Work task - A word-for-word reproduction of the listing is required.

Segment Open
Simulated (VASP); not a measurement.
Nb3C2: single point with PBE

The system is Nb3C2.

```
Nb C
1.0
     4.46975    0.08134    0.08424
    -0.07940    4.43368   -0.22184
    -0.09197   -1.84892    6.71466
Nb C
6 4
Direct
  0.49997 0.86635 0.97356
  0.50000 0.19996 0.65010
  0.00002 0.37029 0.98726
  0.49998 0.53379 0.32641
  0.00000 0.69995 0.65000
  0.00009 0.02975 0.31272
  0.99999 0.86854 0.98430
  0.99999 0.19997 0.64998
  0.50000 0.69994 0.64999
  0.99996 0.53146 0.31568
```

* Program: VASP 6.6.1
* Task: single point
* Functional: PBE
Segment Closed

Worked solution -
Simulated (VASP); not a measurement.
Nb3C2: single point with PBE

The system is Nb3C2.

```
Nb C
1.0
     4.46975    0.08134    0.08424
    -0.07940    4.43368   -0.22184
    -0.09197   -1.84892    6.71466
Nb C
6 4
Direct
  0.49997 0.86635 0.97356
  0.50000 0.19996 0.65010
  0.00002 0.37029 0.98726
  0.49998 0.53379 0.32641
  0.00000 0.69995 0.65000
  0.00009 0.02975 0.31272
  0.99999 0.86854 0.98430
  0.99999 0.19997 0.64998
  0.50000 0.69994 0.64999
  0.99996 0.53146 0.31568
```

* Program: VASP 6.6.1
* Task: single point
* Functional: PBE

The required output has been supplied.